**EXERCISE:**
Up to and including the line with "Q: Predict the", copy the records below exactly from their first line.

MATERIAL PROVIDED START

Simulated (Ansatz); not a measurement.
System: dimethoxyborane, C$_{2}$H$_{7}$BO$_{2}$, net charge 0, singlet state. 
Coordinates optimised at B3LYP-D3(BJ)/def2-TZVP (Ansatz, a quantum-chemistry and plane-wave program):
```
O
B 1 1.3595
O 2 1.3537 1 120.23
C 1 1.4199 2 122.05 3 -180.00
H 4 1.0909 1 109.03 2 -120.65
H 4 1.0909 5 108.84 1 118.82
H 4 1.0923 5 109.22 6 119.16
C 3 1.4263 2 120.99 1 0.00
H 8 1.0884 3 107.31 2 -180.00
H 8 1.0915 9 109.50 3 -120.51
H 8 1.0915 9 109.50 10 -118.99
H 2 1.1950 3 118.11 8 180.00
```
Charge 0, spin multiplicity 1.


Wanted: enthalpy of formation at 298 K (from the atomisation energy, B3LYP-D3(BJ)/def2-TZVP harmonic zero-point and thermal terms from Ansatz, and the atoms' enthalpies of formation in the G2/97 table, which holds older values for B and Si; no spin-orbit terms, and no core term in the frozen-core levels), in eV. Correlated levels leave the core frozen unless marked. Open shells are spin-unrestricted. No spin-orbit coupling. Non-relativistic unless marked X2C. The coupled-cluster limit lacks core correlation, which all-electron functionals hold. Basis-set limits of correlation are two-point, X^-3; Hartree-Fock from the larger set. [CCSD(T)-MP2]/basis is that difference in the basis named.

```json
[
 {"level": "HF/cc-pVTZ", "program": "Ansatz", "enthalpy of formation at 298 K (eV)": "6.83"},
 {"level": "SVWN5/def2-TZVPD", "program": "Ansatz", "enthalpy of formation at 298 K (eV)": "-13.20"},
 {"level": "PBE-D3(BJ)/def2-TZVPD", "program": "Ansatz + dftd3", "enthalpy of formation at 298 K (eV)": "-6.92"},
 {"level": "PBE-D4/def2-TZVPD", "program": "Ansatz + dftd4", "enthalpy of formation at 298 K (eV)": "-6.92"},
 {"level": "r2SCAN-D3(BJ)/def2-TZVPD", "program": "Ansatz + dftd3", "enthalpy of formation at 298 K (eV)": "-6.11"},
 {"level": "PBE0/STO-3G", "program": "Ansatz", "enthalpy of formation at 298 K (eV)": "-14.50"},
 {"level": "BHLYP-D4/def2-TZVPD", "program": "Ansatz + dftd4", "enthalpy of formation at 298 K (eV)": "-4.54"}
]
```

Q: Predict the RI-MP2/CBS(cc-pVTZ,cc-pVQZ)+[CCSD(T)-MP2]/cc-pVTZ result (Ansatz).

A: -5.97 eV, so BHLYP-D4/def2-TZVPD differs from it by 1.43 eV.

MATERIAL PROVIDED END

**REPLY:**
Simulated (Ansatz); not a measurement.
System: dimethoxyborane, C$_{2}$H$_{7}$BO$_{2}$, net charge 0, singlet state. 
Coordinates optimised at B3LYP-D3(BJ)/def2-TZVP (Ansatz, a quantum-chemistry and plane-wave program):
```
O
B 1 1.3595
O 2 1.3537 1 120.23
C 1 1.4199 2 122.05 3 -180.00
H 4 1.0909 1 109.03 2 -120.65
H 4 1.0909 5 108.84 1 118.82
H 4 1.0923 5 109.22 6 119.16
C 3 1.4263 2 120.99 1 0.00
H 8 1.0884 3 107.31 2 -180.00
H 8 1.0915 9 109.50 3 -120.51
H 8 1.0915 9 109.50 10 -118.99
H 2 1.1950 3 118.11 8 180.00
```
Charge 0, spin multiplicity 1.


Wanted: enthalpy of formation at 298 K (from the atomisation energy, B3LYP-D3(BJ)/def2-TZVP harmonic zero-point and thermal terms from Ansatz, and the atoms' enthalpies of formation in the G2/97 table, which holds older values for B and Si; no spin-orbit terms, and no core term in the frozen-core levels), in eV. Correlated levels leave the core frozen unless marked. Open shells are spin-unrestricted. No spin-orbit coupling. Non-relativistic unless marked X2C. The coupled-cluster limit lacks core correlation, which all-electron functionals hold. Basis-set limits of correlation are two-point, X^-3; Hartree-Fock from the larger set. [CCSD(T)-MP2]/basis is that difference in the basis named.

```json
[
 {"level": "HF/cc-pVTZ", "program": "Ansatz", "enthalpy of formation at 298 K (eV)": "6.83"},
 {"level": "SVWN5/def2-TZVPD", "program": "Ansatz", "enthalpy of formation at 298 K (eV)": "-13.20"},
 {"level": "PBE-D3(BJ)/def2-TZVPD", "program": "Ansatz + dftd3", "enthalpy of formation at 298 K (eV)": "-6.92"},
 {"level": "PBE-D4/def2-TZVPD", "program": "Ansatz + dftd4", "enthalpy of formation at 298 K (eV)": "-6.92"},
 {"level": "r2SCAN-D3(BJ)/def2-TZVPD", "program": "Ansatz + dftd3", "enthalpy of formation at 298 K (eV)": "-6.11"},
 {"level": "PBE0/STO-3G", "program": "Ansatz", "enthalpy of formation at 298 K (eV)": "-14.50"},
 {"level": "BHLYP-D4/def2-TZVPD", "program": "Ansatz + dftd4", "enthalpy of formation at 298 K (eV)": "-4.54"}
]
```

Q: Predict the RI-MP2/CBS(cc-pVTZ,cc-pVQZ)+[CCSD(T)-MP2]/cc-pVTZ result (Ansatz).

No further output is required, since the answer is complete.